GIVEN DATA>
+++++

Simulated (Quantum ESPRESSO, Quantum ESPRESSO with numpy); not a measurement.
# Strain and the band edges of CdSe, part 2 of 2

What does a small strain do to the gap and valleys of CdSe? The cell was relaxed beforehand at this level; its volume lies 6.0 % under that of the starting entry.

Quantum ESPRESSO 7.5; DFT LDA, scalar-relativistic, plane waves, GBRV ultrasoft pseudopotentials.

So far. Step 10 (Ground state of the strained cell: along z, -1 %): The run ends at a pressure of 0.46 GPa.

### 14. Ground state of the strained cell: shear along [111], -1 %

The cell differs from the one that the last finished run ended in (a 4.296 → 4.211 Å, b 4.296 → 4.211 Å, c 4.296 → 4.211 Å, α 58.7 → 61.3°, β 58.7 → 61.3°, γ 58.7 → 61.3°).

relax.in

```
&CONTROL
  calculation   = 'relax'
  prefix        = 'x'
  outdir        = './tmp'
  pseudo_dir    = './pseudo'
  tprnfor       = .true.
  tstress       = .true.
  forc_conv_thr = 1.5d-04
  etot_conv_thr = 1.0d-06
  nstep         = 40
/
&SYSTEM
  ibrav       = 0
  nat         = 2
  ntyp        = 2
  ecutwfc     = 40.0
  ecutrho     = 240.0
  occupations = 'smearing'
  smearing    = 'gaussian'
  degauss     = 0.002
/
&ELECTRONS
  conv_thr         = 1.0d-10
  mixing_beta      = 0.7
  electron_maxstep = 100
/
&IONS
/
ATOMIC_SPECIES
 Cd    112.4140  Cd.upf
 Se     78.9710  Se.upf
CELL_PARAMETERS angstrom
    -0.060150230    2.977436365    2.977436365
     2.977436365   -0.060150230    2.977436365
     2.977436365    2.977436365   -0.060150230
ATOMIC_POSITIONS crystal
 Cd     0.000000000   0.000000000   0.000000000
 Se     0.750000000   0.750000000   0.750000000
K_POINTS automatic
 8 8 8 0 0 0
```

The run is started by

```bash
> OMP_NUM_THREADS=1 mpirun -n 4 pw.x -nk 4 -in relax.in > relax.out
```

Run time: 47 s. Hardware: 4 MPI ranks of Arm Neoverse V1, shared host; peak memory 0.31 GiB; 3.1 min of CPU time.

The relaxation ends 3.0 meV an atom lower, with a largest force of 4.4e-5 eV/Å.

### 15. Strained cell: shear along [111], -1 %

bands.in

+++++

TASK ITEM>
From the material above, set down exactly the lines between the line holding "So far. Step" and the line holding "### 15. Strained", inclusive. Include nothing else.

WRITTEN RESPONSE>
So far. Step 10 (Ground state of the strained cell: along z, -1 %): The run ends at a pressure of 0.46 GPa.

### 14. Ground state of the strained cell: shear along [111], -1 %

The cell differs from the one that the last finished run ended in (a 4.296 → 4.211 Å, b 4.296 → 4.211 Å, c 4.296 → 4.211 Å, α 58.7 → 61.3°, β 58.7 → 61.3°, γ 58.7 → 61.3°).

relax.in

```
&CONTROL
  calculation   = 'relax'
  prefix        = 'x'
  outdir        = './tmp'
  pseudo_dir    = './pseudo'
  tprnfor       = .true.
  tstress       = .true.
  forc_conv_thr = 1.5d-04
  etot_conv_thr = 1.0d-06
  nstep         = 40
/
&SYSTEM
  ibrav       = 0
  nat         = 2
  ntyp        = 2
  ecutwfc     = 40.0
  ecutrho     = 240.0
  occupations = 'smearing'
  smearing    = 'gaussian'
  degauss     = 0.002
/
&ELECTRONS
  conv_thr         = 1.0d-10
  mixing_beta      = 0.7
  electron_maxstep = 100
/
&IONS
/
ATOMIC_SPECIES
 Cd    112.4140  Cd.upf
 Se     78.9710  Se.upf
CELL_PARAMETERS angstrom
    -0.060150230    2.977436365    2.977436365
     2.977436365   -0.060150230    2.977436365
     2.977436365    2.977436365   -0.060150230
ATOMIC_POSITIONS crystal
 Cd     0.000000000   0.000000000   0.000000000
 Se     0.750000000   0.750000000   0.750000000
K_POINTS automatic
 8 8 8 0 0 0
```

The run is started by

```bash
> OMP_NUM_THREADS=1 mpirun -n 4 pw.x -nk 4 -in relax.in > relax.out
```

Run time: 47 s. Hardware: 4 MPI ranks of Arm Neoverse V1, shared host; peak memory 0.31 GiB; 3.1 min of CPU time.

The relaxation ends 3.0 meV an atom lower, with a largest force of 4.4e-5 eV/Å.

### 15. Strained cell: shear along [111], -1 %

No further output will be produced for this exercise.